Assigned task
Set down all of the entries precisely as they were written.

--------------------------------------------------
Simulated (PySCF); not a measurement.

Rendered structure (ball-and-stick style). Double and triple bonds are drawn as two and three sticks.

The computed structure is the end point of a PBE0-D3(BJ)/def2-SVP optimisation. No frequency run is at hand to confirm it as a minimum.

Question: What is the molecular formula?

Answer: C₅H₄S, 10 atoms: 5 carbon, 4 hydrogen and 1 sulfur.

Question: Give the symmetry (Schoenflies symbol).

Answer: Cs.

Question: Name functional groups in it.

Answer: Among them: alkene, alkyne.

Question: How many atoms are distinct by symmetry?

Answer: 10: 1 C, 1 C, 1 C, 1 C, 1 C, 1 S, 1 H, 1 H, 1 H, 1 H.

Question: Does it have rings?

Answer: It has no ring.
--------------------------------------------------

Exercise response
Simulated (PySCF); not a measurement.

Rendered structure (ball-and-stick style). Double and triple bonds are drawn as two and three sticks.

The computed structure is the end point of a PBE0-D3(BJ)/def2-SVP optimisation. No frequency run is at hand to confirm it as a minimum.

Question: What is the molecular formula?

Answer: C₅H₄S, 10 atoms: 5 carbon, 4 hydrogen and 1 sulfur.

Question: Give the symmetry (Schoenflies symbol).

Answer: Cs.

Question: Name functional groups in it.

Answer: Among them: alkene, alkyne.

Question: How many atoms are distinct by symmetry?

Answer: 10: 1 C, 1 C, 1 C, 1 C, 1 C, 1 S, 1 H, 1 H, 1 H, 1 H.

Question: Does it have rings?

Answer: It has no ring.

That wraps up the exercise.